<<<<
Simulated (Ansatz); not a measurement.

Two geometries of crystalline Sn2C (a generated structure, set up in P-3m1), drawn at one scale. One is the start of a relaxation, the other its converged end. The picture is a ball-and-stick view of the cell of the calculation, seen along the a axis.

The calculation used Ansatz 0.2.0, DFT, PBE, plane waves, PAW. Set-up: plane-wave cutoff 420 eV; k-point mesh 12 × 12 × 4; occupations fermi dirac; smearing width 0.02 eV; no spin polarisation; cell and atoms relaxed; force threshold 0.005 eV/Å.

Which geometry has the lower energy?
>>>>

Brief: The complete material above is to be retyped word for word.

Exercise answer:
Simulated (Ansatz); not a measurement.

Two geometries of crystalline Sn2C (a generated structure, set up in P-3m1), drawn at one scale. One is the start of a relaxation, the other its converged end. The picture is a ball-and-stick view of the cell of the calculation, seen along the a axis.

The calculation used Ansatz 0.2.0, DFT, PBE, plane waves, PAW. Set-up: plane-wave cutoff 420 eV; k-point mesh 12 × 12 × 4; occupations fermi dirac; smearing width 0.02 eV; no spin polarisation; cell and atoms relaxed; force threshold 0.005 eV/Å.

Which geometry has the lower energy?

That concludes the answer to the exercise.